→ **PROVIDED INFORMATION**:
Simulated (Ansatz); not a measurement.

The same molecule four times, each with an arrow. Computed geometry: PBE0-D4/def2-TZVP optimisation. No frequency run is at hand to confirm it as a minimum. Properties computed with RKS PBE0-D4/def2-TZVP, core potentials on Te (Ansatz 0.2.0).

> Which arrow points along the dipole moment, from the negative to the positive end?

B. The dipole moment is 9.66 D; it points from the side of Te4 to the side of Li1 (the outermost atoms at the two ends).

→ **ACTION ITEM**:
Restate the listing word for word, but only from its first line through the line with "The same molecule", keeping both end lines.

→ **TASK SOLUTION**:
Simulated (Ansatz); not a measurement.

The same molecule four times, each with an arrow. Computed geometry: PBE0-D4/def2-TZVP optimisation. No frequency run is at hand to confirm it as a minimum. Properties computed with RKS PBE0-D4/def2-TZVP, core potentials on Te (Ansatz 0.2.0).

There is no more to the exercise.